Return the lines below exactly, from the first one through the line that has "Theory: GFN2-xTB geometry". Leave out everything after it.

----------

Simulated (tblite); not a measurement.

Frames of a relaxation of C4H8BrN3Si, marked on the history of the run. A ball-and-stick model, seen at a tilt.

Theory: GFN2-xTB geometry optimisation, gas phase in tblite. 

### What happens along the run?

----------

Result:
Simulated (tblite); not a measurement.

Frames of a relaxation of C4H8BrN3Si, marked on the history of the run. A ball-and-stick model, seen at a tilt.

Theory: GFN2-xTB geometry optimisation, gas phase in tblite. 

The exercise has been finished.